> Data:
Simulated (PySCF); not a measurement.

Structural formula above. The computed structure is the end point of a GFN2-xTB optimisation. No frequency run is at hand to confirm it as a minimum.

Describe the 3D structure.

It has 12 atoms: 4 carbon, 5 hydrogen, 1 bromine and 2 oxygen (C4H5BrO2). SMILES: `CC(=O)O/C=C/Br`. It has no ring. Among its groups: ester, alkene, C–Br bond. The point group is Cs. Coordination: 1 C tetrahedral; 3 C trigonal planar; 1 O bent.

> Work request: What are the lines, exactly as written above, from the line with "Structural formula above." to the line with "Describe the 3D structure.", both included? Output only those.

> Your response:
Structural formula above. The computed structure is the end point of a GFN2-xTB optimisation. No frequency run is at hand to confirm it as a minimum.

Describe the 3D structure.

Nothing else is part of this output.